**LISTED ENTRIES**
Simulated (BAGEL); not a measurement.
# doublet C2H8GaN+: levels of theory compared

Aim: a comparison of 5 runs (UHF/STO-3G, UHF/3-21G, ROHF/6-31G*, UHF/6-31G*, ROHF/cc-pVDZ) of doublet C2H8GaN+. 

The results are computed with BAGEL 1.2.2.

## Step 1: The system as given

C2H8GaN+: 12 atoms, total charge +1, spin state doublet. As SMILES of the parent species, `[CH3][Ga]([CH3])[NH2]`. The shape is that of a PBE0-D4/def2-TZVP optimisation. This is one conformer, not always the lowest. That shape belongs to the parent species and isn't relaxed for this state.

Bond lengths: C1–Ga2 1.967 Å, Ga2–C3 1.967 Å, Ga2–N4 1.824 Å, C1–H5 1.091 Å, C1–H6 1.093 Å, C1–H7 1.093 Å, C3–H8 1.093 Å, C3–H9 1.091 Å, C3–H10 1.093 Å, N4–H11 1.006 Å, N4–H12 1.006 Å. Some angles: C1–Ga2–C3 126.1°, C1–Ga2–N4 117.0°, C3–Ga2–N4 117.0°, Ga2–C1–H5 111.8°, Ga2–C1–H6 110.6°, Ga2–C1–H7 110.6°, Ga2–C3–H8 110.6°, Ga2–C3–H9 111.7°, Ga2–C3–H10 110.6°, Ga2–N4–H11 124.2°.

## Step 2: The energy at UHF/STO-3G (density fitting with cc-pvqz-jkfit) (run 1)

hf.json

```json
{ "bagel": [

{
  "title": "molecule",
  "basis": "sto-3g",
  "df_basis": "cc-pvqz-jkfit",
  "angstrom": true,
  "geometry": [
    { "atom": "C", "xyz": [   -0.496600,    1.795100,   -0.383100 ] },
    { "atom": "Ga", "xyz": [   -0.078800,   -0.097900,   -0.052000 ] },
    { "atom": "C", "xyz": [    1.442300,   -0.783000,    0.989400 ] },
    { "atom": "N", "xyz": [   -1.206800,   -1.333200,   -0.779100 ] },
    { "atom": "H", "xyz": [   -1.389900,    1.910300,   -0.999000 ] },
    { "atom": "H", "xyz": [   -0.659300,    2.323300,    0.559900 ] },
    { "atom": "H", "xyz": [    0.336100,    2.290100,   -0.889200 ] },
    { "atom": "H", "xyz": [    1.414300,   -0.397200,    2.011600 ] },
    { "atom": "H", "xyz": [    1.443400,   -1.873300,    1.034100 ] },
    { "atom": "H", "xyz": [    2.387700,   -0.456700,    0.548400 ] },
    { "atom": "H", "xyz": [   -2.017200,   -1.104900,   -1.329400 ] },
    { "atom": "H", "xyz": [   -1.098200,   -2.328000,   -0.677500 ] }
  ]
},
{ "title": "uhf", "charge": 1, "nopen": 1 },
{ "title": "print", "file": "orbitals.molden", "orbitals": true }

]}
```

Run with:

**ACTION ITEM**
Lines from the beginning of the data above through the line containing "## Step 1: The system as given" are to be returned exactly, and no others.

**EXERCISE OUTPUT**
Simulated (BAGEL); not a measurement.
# doublet C2H8GaN+: levels of theory compared

Aim: a comparison of 5 runs (UHF/STO-3G, UHF/3-21G, ROHF/6-31G*, UHF/6-31G*, ROHF/cc-pVDZ) of doublet C2H8GaN+. 

The results are computed with BAGEL 1.2.2.

## Step 1: The system as given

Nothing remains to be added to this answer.